# WORK INSTRUCTION
Print each line from the start of the records below up through the line where "The structure of" is found, exactly as given.

DATA UNDER STUDY Start Marker

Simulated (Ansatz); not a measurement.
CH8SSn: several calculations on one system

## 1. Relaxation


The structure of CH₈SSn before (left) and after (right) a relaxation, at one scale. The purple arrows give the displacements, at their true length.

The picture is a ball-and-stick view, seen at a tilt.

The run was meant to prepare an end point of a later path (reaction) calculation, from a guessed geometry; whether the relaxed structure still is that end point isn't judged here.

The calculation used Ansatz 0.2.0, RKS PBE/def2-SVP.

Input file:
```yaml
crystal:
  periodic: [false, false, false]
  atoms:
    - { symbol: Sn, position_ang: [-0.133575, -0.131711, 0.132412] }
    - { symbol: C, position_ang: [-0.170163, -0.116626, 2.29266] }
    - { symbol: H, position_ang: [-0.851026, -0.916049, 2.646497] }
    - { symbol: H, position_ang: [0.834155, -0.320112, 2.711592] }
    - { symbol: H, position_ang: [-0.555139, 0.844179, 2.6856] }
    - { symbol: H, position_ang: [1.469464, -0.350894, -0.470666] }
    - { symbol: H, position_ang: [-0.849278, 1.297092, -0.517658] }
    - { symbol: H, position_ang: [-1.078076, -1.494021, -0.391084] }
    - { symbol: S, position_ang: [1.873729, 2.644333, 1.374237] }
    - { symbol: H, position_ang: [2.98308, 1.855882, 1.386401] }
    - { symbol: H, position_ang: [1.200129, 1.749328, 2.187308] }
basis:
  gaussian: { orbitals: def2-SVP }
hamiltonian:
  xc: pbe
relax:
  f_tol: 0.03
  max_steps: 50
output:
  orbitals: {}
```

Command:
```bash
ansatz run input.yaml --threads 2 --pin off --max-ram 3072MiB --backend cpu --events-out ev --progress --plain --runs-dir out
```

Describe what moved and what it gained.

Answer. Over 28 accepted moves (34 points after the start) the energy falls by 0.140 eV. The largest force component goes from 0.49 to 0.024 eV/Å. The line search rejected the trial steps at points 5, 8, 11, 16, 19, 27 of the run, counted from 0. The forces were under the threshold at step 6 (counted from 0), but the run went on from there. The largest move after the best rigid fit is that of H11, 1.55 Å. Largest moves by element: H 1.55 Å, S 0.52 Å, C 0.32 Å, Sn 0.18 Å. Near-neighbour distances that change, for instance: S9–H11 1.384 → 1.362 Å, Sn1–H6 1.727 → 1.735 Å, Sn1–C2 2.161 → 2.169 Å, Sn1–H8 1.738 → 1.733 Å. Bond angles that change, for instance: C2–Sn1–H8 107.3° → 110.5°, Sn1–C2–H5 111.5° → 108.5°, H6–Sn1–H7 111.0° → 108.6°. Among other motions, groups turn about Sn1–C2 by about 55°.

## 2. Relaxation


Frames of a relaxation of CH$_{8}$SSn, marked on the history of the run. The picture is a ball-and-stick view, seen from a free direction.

DATA UNDER STUDY End Marker

# EXERCISE OUTPUT
Simulated (Ansatz); not a measurement.
CH8SSn: several calculations on one system

## 1. Relaxation


The structure of CH₈SSn before (left) and after (right) a relaxation, at one scale. The purple arrows give the displacements, at their true length.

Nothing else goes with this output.